## Work task
Output all of the entries below precisely as written.

((
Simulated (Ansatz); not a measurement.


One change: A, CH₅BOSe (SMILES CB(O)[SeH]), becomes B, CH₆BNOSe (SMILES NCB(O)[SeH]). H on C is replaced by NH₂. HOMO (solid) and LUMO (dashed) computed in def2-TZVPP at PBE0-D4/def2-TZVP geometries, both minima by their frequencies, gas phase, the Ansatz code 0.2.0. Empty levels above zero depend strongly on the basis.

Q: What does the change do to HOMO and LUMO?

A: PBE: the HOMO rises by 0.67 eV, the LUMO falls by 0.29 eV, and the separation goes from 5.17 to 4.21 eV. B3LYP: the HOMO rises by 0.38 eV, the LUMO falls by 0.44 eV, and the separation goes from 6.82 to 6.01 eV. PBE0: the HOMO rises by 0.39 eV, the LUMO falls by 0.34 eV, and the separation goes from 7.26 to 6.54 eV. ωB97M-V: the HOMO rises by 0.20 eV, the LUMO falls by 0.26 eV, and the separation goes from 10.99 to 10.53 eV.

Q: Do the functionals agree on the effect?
))

## Exercise output
Simulated (Ansatz); not a measurement.


One change: A, CH₅BOSe (SMILES CB(O)[SeH]), becomes B, CH₆BNOSe (SMILES NCB(O)[SeH]). H on C is replaced by NH₂. HOMO (solid) and LUMO (dashed) computed in def2-TZVPP at PBE0-D4/def2-TZVP geometries, both minima by their frequencies, gas phase, the Ansatz code 0.2.0. Empty levels above zero depend strongly on the basis.

Q: What does the change do to HOMO and LUMO?

A: PBE: the HOMO rises by 0.67 eV, the LUMO falls by 0.29 eV, and the separation goes from 5.17 to 4.21 eV. B3LYP: the HOMO rises by 0.38 eV, the LUMO falls by 0.44 eV, and the separation goes from 6.82 to 6.01 eV. PBE0: the HOMO rises by 0.39 eV, the LUMO falls by 0.34 eV, and the separation goes from 7.26 to 6.54 eV. ωB97M-V: the HOMO rises by 0.20 eV, the LUMO falls by 0.26 eV, and the separation goes from 10.99 to 10.53 eV.

Q: Do the functionals agree on the effect?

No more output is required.